§ Data extracts:
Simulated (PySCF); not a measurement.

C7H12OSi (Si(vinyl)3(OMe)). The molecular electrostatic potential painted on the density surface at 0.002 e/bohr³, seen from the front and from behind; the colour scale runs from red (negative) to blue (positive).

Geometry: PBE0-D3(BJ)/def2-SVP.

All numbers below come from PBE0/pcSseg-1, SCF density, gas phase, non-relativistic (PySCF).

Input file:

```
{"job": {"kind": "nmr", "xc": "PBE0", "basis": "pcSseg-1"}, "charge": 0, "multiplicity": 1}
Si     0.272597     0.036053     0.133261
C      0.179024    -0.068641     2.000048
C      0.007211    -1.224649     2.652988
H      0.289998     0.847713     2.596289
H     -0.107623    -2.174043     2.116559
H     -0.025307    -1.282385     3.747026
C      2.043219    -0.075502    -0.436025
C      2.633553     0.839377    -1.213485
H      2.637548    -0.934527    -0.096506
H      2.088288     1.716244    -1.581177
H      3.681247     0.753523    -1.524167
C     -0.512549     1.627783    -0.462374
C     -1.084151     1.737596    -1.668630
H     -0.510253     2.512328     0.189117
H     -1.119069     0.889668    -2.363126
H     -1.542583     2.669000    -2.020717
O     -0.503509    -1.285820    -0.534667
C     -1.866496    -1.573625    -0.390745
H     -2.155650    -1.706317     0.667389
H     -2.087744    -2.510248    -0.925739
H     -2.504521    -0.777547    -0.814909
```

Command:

§ Work instruction: Reproduce each record exactly as written above.

§ Expected answer:
Simulated (PySCF); not a measurement.

C7H12OSi (Si(vinyl)3(OMe)). The molecular electrostatic potential painted on the density surface at 0.002 e/bohr³, seen from the front and from behind; the colour scale runs from red (negative) to blue (positive).

Geometry: PBE0-D3(BJ)/def2-SVP.

All numbers below come from PBE0/pcSseg-1, SCF density, gas phase, non-relativistic (PySCF).

Input file:

```
{"job": {"kind": "nmr", "xc": "PBE0", "basis": "pcSseg-1"}, "charge": 0, "multiplicity": 1}
Si     0.272597     0.036053     0.133261
C      0.179024    -0.068641     2.000048
C      0.007211    -1.224649     2.652988
H      0.289998     0.847713     2.596289
H     -0.107623    -2.174043     2.116559
H     -0.025307    -1.282385     3.747026
C      2.043219    -0.075502    -0.436025
C      2.633553     0.839377    -1.213485
H      2.637548    -0.934527    -0.096506
H      2.088288     1.716244    -1.581177
H      3.681247     0.753523    -1.524167
C     -0.512549     1.627783    -0.462374
C     -1.084151     1.737596    -1.668630
H     -0.510253     2.512328     0.189117
H     -1.119069     0.889668    -2.363126
H     -1.542583     2.669000    -2.020717
O     -0.503509    -1.285820    -0.534667
C     -1.866496    -1.573625    -0.390745
H     -2.155650    -1.706317     0.667389
H     -2.087744    -2.510248    -0.925739
H     -2.504521    -0.777547    -0.814909
```

Command:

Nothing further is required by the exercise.